++++

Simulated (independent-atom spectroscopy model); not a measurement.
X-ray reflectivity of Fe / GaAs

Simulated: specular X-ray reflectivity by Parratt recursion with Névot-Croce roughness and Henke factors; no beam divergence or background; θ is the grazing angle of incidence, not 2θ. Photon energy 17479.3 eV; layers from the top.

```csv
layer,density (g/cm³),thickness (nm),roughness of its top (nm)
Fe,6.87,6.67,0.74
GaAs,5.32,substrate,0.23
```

++++

- **Exercise**
Each line from the top of the data, up to and including the line that contains "X-ray reflectivity of Fe / GaAs", should be set down exactly.

- **Exercise solution**
Simulated (independent-atom spectroscopy model); not a measurement.
X-ray reflectivity of Fe / GaAs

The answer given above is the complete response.